Once you find the line containing "# CaB2O6: from" in the data below, copy it and each following line exactly, up to and including the line containing "## 4. Relaxation on the finer mesh", and nothing else.

GIVEN DATA
++++++

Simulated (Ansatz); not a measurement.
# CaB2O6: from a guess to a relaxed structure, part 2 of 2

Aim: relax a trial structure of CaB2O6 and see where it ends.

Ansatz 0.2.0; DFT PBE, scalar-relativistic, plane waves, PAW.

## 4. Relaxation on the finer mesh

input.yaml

++++++

RESPONSE
# CaB2O6: from a guess to a relaxed structure, part 2 of 2

Aim: relax a trial structure of CaB2O6 and see where it ends.

Ansatz 0.2.0; DFT PBE, scalar-relativistic, plane waves, PAW.

## 4. Relaxation on the finer mesh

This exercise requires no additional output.